(INPUT DATA begins)
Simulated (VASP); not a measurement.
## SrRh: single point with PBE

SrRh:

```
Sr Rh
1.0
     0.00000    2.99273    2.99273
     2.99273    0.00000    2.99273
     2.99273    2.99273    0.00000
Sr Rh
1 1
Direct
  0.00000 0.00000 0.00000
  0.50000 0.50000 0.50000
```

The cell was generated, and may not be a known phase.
(INPUT DATA ends)

**WORK ITEM:** The answer should repeat every line of the listing exactly.

**EXERCISE RESULT:**
Simulated (VASP); not a measurement.
## SrRh: single point with PBE

SrRh:

```
Sr Rh
1.0
     0.00000    2.99273    2.99273
     2.99273    0.00000    2.99273
     2.99273    2.99273    0.00000
Sr Rh
1 1
Direct
  0.00000 0.00000 0.00000
  0.50000 0.50000 0.50000
```

The cell was generated, and may not be a known phase.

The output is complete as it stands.